• [WORK TASK]: Every line from the start of the listing below through the line that contains "### 1. The starting structure" is to be reproduced word for word.

• [INFORMATION PROVIDED]:
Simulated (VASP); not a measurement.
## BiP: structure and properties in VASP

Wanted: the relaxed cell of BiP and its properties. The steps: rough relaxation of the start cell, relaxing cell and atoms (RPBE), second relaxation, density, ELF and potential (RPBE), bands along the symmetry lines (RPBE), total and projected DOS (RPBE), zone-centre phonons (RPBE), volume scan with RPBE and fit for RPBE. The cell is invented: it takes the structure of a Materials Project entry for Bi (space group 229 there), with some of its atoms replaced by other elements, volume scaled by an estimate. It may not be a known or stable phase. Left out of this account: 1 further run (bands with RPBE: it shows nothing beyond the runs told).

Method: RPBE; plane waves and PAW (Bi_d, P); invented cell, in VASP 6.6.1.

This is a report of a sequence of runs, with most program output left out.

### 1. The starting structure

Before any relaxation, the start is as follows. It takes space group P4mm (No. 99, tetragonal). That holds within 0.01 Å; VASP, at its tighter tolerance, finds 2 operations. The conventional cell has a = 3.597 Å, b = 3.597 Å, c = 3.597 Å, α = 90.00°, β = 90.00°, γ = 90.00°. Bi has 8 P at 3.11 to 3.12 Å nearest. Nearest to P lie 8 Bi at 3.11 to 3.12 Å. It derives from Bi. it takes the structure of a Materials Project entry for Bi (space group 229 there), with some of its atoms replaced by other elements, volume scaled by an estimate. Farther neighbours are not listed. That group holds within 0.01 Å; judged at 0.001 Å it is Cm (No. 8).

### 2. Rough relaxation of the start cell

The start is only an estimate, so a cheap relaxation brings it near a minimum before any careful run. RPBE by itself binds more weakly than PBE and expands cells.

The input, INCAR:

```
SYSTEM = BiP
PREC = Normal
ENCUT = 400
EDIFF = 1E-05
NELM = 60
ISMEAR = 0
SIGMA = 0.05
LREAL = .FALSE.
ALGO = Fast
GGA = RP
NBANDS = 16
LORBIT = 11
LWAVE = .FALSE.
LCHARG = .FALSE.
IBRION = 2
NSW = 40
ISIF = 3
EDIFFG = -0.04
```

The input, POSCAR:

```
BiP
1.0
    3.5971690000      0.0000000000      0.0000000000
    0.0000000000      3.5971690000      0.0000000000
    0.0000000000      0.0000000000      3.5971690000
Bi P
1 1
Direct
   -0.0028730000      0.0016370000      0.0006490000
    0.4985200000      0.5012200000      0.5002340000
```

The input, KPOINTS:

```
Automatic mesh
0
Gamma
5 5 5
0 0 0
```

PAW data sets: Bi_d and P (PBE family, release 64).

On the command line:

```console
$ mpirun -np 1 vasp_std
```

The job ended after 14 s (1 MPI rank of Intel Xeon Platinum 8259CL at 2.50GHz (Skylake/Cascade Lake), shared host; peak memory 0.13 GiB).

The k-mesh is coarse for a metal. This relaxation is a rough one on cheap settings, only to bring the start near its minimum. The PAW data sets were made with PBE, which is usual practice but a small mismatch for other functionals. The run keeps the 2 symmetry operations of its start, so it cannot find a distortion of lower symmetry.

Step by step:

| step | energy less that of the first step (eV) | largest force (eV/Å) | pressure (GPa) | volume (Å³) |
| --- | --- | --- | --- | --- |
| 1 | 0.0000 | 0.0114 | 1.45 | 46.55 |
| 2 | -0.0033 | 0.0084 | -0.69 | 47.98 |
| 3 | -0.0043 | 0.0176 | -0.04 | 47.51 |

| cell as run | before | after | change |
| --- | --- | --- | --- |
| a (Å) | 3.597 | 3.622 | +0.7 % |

• [RESULT]:
Simulated (VASP); not a measurement.
## BiP: structure and properties in VASP

Wanted: the relaxed cell of BiP and its properties. The steps: rough relaxation of the start cell, relaxing cell and atoms (RPBE), second relaxation, density, ELF and potential (RPBE), bands along the symmetry lines (RPBE), total and projected DOS (RPBE), zone-centre phonons (RPBE), volume scan with RPBE and fit for RPBE. The cell is invented: it takes the structure of a Materials Project entry for Bi (space group 229 there), with some of its atoms replaced by other elements, volume scaled by an estimate. It may not be a known or stable phase. Left out of this account: 1 further run (bands with RPBE: it shows nothing beyond the runs told).

Method: RPBE; plane waves and PAW (Bi_d, P); invented cell, in VASP 6.6.1.

This is a report of a sequence of runs, with most program output left out.

### 1. The starting structure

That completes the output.